» **ASSIGNMENT**
Each record below is to be set down again precisely.

» **DATASET EXCERPTS**
════════════════

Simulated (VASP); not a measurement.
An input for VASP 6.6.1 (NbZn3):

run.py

════════════════

» **RESPONSE BOX**
Simulated (VASP); not a measurement.
An input for VASP 6.6.1 (NbZn3):

run.py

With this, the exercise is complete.